Given data
+ + + + + + +

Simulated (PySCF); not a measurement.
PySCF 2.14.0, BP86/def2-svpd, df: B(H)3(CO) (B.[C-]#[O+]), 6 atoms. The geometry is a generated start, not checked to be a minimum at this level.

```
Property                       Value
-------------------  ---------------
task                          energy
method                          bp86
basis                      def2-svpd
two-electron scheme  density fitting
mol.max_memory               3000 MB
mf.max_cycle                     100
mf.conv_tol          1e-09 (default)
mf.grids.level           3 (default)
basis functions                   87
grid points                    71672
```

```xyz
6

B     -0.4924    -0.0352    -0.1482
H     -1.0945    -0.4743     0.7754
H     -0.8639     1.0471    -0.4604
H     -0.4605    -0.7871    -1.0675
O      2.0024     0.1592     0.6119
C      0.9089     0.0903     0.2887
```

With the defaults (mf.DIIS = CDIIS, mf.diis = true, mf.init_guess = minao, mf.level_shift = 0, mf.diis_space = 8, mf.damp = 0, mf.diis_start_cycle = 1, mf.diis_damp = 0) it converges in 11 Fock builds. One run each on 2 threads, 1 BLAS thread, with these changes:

+ + + + + + +

Work item
Transcribe the records above exactly.

Written answer
Simulated (PySCF); not a measurement.
PySCF 2.14.0, BP86/def2-svpd, df: B(H)3(CO) (B.[C-]#[O+]), 6 atoms. The geometry is a generated start, not checked to be a minimum at this level.

```
Property                       Value
-------------------  ---------------
task                          energy
method                          bp86
basis                      def2-svpd
two-electron scheme  density fitting
mol.max_memory               3000 MB
mf.max_cycle                     100
mf.conv_tol          1e-09 (default)
mf.grids.level           3 (default)
basis functions                   87
grid points                    71672
```

```xyz
6

B     -0.4924    -0.0352    -0.1482
H     -1.0945    -0.4743     0.7754
H     -0.8639     1.0471    -0.4604
H     -0.4605    -0.7871    -1.0675
O      2.0024     0.1592     0.6119
C      0.9089     0.0903     0.2887
```

With the defaults (mf.DIIS = CDIIS, mf.diis = true, mf.init_guess = minao, mf.level_shift = 0, mf.diis_space = 8, mf.damp = 0, mf.diis_start_cycle = 1, mf.diis_damp = 0) it converges in 11 Fock builds. One run each on 2 threads, 1 BLAS thread, with these changes:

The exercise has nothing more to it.